**Assignment:** The task here is to set down every line of the listing exactly.

**Record extracts:**
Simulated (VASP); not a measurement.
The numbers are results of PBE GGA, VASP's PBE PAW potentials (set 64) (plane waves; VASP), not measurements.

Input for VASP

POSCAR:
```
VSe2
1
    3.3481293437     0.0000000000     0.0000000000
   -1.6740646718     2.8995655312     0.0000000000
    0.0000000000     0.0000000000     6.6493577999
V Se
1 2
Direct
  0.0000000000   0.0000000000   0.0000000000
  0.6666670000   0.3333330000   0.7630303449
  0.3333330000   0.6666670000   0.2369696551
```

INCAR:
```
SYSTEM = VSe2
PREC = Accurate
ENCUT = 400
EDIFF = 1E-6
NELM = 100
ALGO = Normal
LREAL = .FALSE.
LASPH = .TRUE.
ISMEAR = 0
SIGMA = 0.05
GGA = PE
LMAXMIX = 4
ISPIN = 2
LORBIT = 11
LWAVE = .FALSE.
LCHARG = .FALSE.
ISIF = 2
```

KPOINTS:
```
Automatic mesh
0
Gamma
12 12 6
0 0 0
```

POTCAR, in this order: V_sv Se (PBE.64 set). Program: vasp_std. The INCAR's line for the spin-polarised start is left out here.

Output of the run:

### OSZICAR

**Answer section:**
Simulated (VASP); not a measurement.
The numbers are results of PBE GGA, VASP's PBE PAW potentials (set 64) (plane waves; VASP), not measurements.

Input for VASP

POSCAR:
```
VSe2
1
    3.3481293437     0.0000000000     0.0000000000
   -1.6740646718     2.8995655312     0.0000000000
    0.0000000000     0.0000000000     6.6493577999
V Se
1 2
Direct
  0.0000000000   0.0000000000   0.0000000000
  0.6666670000   0.3333330000   0.7630303449
  0.3333330000   0.6666670000   0.2369696551
```

INCAR:
```
SYSTEM = VSe2
PREC = Accurate
ENCUT = 400
EDIFF = 1E-6
NELM = 100
ALGO = Normal
LREAL = .FALSE.
LASPH = .TRUE.
ISMEAR = 0
SIGMA = 0.05
GGA = PE
LMAXMIX = 4
ISPIN = 2
LORBIT = 11
LWAVE = .FALSE.
LCHARG = .FALSE.
ISIF = 2
```

KPOINTS:
```
Automatic mesh
0
Gamma
12 12 6
0 0 0
```

POTCAR, in this order: V_sv Se (PBE.64 set). Program: vasp_std. The INCAR's line for the spin-polarised start is left out here.

Output of the run:

### OSZICAR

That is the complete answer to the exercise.